------
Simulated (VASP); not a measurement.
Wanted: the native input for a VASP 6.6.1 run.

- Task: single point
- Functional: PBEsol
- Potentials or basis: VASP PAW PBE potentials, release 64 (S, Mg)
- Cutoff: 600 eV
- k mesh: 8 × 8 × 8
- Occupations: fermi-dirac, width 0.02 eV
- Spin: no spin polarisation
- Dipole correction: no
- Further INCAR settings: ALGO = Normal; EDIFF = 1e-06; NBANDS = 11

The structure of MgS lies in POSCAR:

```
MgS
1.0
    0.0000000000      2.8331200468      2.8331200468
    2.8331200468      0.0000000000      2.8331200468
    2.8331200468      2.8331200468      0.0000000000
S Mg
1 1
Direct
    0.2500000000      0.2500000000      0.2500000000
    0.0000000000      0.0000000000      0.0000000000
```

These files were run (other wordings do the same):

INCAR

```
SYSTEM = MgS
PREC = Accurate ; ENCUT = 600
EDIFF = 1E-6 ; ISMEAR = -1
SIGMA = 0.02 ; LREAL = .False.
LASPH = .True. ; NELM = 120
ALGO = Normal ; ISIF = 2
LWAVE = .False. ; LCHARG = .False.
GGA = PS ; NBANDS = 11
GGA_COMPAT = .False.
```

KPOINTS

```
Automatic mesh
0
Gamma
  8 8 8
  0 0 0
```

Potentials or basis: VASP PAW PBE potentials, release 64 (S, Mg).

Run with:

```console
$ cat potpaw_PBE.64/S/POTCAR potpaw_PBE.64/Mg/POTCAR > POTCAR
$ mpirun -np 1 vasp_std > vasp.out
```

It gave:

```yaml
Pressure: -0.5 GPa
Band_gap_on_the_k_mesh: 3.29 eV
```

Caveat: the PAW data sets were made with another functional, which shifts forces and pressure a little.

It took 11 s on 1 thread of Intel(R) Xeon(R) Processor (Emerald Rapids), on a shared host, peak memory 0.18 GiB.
------

Within the listing above, locate the line containing "These files were" and the line containing "Caveat: the PAW". Reproduce those two lines and all lines between them exactly, with nothing added.

These files were run (other wordings do the same):

INCAR

```
SYSTEM = MgS
PREC = Accurate ; ENCUT = 600
EDIFF = 1E-6 ; ISMEAR = -1
SIGMA = 0.02 ; LREAL = .False.
LASPH = .True. ; NELM = 120
ALGO = Normal ; ISIF = 2
LWAVE = .False. ; LCHARG = .False.
GGA = PS ; NBANDS = 11
GGA_COMPAT = .False.
```

KPOINTS

```
Automatic mesh
0
Gamma
  8 8 8
  0 0 0
```

Potentials or basis: VASP PAW PBE potentials, release 64 (S, Mg).

Run with:

```console
$ cat potpaw_PBE.64/S/POTCAR potpaw_PBE.64/Mg/POTCAR > POTCAR
$ mpirun -np 1 vasp_std > vasp.out
```

It gave:

```yaml
Pressure: -0.5 GPa
Band_gap_on_the_k_mesh: 3.29 eV
```

Caveat: the PAW data sets were made with another functional, which shifts forces and pressure a little.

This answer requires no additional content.